● **Work instruction**:
Without altering a single word, repeat the records that follow.

● **Data section**:
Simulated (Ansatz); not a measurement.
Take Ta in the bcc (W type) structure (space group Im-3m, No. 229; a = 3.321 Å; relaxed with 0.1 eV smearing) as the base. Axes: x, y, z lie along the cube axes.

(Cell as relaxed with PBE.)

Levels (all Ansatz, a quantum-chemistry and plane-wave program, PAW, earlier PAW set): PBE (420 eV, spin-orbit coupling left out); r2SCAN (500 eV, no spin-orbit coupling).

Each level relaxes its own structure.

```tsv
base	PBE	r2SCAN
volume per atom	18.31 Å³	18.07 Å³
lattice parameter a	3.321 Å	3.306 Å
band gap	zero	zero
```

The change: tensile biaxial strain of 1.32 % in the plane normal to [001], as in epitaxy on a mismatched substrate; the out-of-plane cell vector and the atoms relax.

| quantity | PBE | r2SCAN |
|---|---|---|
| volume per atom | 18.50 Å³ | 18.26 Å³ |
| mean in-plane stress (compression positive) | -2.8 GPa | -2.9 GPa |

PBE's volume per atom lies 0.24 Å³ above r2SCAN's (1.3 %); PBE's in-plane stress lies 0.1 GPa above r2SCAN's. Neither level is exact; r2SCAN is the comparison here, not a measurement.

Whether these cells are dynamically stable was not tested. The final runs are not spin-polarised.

● **Reply**:
Simulated (Ansatz); not a measurement.
Take Ta in the bcc (W type) structure (space group Im-3m, No. 229; a = 3.321 Å; relaxed with 0.1 eV smearing) as the base. Axes: x, y, z lie along the cube axes.

(Cell as relaxed with PBE.)

Levels (all Ansatz, a quantum-chemistry and plane-wave program, PAW, earlier PAW set): PBE (420 eV, spin-orbit coupling left out); r2SCAN (500 eV, no spin-orbit coupling).

Each level relaxes its own structure.

```tsv
base	PBE	r2SCAN
volume per atom	18.31 Å³	18.07 Å³
lattice parameter a	3.321 Å	3.306 Å
band gap	zero	zero
```

The change: tensile biaxial strain of 1.32 % in the plane normal to [001], as in epitaxy on a mismatched substrate; the out-of-plane cell vector and the atoms relax.

| quantity | PBE | r2SCAN |
|---|---|---|
| volume per atom | 18.50 Å³ | 18.26 Å³ |
| mean in-plane stress (compression positive) | -2.8 GPa | -2.9 GPa |

PBE's volume per atom lies 0.24 Å³ above r2SCAN's (1.3 %); PBE's in-plane stress lies 0.1 GPa above r2SCAN's. Neither level is exact; r2SCAN is the comparison here, not a measurement.

Whether these cells are dynamically stable was not tested. The final runs are not spin-polarised.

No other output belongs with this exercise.